☆ ☆ ☆

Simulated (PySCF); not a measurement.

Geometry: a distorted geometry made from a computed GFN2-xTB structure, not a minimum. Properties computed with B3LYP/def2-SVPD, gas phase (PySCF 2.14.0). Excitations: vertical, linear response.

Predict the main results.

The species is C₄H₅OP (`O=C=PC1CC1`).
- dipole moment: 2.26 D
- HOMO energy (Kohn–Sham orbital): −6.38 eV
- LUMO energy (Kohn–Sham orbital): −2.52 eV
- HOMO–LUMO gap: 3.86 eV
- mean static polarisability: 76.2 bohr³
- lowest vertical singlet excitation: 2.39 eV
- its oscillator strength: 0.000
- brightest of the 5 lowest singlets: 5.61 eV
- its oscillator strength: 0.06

☆ ☆ ☆

> _Work item_
Above are the records; retype every one exactly.

> _Reply_
Simulated (PySCF); not a measurement.

Geometry: a distorted geometry made from a computed GFN2-xTB structure, not a minimum. Properties computed with B3LYP/def2-SVPD, gas phase (PySCF 2.14.0). Excitations: vertical, linear response.

Predict the main results.

The species is C₄H₅OP (`O=C=PC1CC1`).
- dipole moment: 2.26 D
- HOMO energy (Kohn–Sham orbital): −6.38 eV
- LUMO energy (Kohn–Sham orbital): −2.52 eV
- HOMO–LUMO gap: 3.86 eV
- mean static polarisability: 76.2 bohr³
- lowest vertical singlet excitation: 2.39 eV
- its oscillator strength: 0.000
- brightest of the 5 lowest singlets: 5.61 eV
- its oscillator strength: 0.06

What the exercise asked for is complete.